> _REQUIREMENT_: Exact copies of all the lines below are required.

> _RECORDS SUPPLIED_:
- Opening Delimiter -
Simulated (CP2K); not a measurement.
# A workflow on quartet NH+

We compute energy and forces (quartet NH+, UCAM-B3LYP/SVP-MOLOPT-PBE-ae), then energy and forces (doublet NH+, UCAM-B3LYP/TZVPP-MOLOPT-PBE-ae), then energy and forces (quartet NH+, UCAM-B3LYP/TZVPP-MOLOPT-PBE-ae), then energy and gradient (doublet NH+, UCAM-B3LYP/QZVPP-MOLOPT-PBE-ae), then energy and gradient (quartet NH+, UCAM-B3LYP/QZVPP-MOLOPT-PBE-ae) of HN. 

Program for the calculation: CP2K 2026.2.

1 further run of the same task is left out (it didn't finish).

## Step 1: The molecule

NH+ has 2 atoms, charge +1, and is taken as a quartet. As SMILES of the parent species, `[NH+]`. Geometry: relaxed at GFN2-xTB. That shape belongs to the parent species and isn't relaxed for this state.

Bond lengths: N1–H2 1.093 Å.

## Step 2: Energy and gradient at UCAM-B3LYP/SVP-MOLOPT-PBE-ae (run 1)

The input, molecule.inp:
- Closing Delimiter -

> _TASK RESPONSE_:
Simulated (CP2K); not a measurement.
# A workflow on quartet NH+

We compute energy and forces (quartet NH+, UCAM-B3LYP/SVP-MOLOPT-PBE-ae), then energy and forces (doublet NH+, UCAM-B3LYP/TZVPP-MOLOPT-PBE-ae), then energy and forces (quartet NH+, UCAM-B3LYP/TZVPP-MOLOPT-PBE-ae), then energy and gradient (doublet NH+, UCAM-B3LYP/QZVPP-MOLOPT-PBE-ae), then energy and gradient (quartet NH+, UCAM-B3LYP/QZVPP-MOLOPT-PBE-ae) of HN. 

Program for the calculation: CP2K 2026.2.

1 further run of the same task is left out (it didn't finish).

## Step 1: The molecule

NH+ has 2 atoms, charge +1, and is taken as a quartet. As SMILES of the parent species, `[NH+]`. Geometry: relaxed at GFN2-xTB. That shape belongs to the parent species and isn't relaxed for this state.

Bond lengths: N1–H2 1.093 Å.

## Step 2: Energy and gradient at UCAM-B3LYP/SVP-MOLOPT-PBE-ae (run 1)

The input, molecule.inp:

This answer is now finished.